- [DATASET CONTENT]
★ ★ ★

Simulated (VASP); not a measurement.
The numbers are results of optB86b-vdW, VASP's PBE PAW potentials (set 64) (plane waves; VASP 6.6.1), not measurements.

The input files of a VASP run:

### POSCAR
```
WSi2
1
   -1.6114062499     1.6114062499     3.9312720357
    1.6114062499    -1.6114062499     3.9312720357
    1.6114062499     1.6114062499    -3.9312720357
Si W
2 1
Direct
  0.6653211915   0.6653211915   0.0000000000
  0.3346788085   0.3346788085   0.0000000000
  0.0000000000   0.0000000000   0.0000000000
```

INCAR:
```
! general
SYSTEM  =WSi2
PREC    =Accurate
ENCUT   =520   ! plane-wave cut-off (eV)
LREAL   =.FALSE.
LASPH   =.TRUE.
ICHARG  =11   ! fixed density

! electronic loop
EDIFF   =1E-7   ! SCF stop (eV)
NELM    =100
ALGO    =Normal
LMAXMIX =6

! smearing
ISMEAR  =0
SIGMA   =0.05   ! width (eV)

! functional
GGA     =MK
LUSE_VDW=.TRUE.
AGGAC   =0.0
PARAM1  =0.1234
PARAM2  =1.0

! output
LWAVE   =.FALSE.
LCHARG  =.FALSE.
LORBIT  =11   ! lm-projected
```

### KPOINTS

★ ★ ★

- [WORK ORDER]
Repeat, word for word, every line above.

- [SOLUTION]
Simulated (VASP); not a measurement.
The numbers are results of optB86b-vdW, VASP's PBE PAW potentials (set 64) (plane waves; VASP 6.6.1), not measurements.

The input files of a VASP run:

### POSCAR
```
WSi2
1
   -1.6114062499     1.6114062499     3.9312720357
    1.6114062499    -1.6114062499     3.9312720357
    1.6114062499     1.6114062499    -3.9312720357
Si W
2 1
Direct
  0.6653211915   0.6653211915   0.0000000000
  0.3346788085   0.3346788085   0.0000000000
  0.0000000000   0.0000000000   0.0000000000
```

INCAR:
```
! general
SYSTEM  =WSi2
PREC    =Accurate
ENCUT   =520   ! plane-wave cut-off (eV)
LREAL   =.FALSE.
LASPH   =.TRUE.
ICHARG  =11   ! fixed density

! electronic loop
EDIFF   =1E-7   ! SCF stop (eV)
NELM    =100
ALGO    =Normal
LMAXMIX =6

! smearing
ISMEAR  =0
SIGMA   =0.05   ! width (eV)

! functional
GGA     =MK
LUSE_VDW=.TRUE.
AGGAC   =0.0
PARAM1  =0.1234
PARAM2  =1.0

! output
LWAVE   =.FALSE.
LCHARG  =.FALSE.
LORBIT  =11   ! lm-projected
```

### KPOINTS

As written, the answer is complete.